BRIEF: Exact reproduction required: the lines below from the line with "(charge +1), property calculation" to the line with "Figure 1. The", both ends included, and no others.

SUPPLIED MATERIAL:
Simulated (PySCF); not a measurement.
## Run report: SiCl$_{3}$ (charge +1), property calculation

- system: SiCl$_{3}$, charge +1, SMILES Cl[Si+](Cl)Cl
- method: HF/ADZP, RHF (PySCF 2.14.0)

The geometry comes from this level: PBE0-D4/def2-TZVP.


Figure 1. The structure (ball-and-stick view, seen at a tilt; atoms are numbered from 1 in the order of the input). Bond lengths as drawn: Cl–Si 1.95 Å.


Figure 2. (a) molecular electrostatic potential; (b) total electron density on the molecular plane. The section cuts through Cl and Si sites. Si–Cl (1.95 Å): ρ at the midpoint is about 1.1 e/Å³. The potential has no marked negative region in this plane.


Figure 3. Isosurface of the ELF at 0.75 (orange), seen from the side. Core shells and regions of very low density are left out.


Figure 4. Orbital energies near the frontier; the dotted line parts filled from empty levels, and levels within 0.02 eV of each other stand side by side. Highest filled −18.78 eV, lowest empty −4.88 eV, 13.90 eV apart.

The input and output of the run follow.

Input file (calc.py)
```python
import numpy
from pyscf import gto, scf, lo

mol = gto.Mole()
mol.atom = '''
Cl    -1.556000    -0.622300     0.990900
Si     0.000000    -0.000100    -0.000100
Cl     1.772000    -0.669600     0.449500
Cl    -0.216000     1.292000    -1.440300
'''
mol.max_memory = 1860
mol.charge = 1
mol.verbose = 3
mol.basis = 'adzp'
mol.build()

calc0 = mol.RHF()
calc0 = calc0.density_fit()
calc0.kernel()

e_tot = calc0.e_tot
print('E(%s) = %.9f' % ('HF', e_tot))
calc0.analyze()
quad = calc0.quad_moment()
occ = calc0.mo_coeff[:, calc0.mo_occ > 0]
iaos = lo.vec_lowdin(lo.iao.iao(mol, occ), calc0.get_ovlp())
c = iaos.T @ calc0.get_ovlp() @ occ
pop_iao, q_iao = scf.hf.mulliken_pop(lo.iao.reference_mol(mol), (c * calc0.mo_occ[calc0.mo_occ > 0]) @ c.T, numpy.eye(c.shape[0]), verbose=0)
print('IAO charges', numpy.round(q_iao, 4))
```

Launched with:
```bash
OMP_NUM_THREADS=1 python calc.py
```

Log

SOLUTION:
## Run report: SiCl$_{3}$ (charge +1), property calculation

- system: SiCl$_{3}$, charge +1, SMILES Cl[Si+](Cl)Cl
- method: HF/ADZP, RHF (PySCF 2.14.0)

The geometry comes from this level: PBE0-D4/def2-TZVP.


Figure 1. The structure (ball-and-stick view, seen at a tilt; atoms are numbered from 1 in the order of the input). Bond lengths as drawn: Cl–Si 1.95 Å.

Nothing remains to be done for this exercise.